○ ○ ○ ○
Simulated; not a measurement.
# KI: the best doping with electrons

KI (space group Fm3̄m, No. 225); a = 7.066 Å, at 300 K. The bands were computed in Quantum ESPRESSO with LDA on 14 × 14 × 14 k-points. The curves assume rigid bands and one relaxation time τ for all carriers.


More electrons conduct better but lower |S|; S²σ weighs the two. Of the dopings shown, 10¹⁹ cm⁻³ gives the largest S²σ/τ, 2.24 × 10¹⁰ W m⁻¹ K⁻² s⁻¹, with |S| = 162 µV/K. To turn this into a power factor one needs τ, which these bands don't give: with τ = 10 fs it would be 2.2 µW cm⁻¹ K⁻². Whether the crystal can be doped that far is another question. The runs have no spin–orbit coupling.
○ ○ ○ ○

Going down from the first line of the entries above, restate each line word for word until the line holding "KI (space group" is done.

**Your response**
Simulated; not a measurement.
# KI: the best doping with electrons

KI (space group Fm3̄m, No. 225); a = 7.066 Å, at 300 K. The bands were computed in Quantum ESPRESSO with LDA on 14 × 14 × 14 k-points. The curves assume rigid bands and one relaxation time τ for all carriers.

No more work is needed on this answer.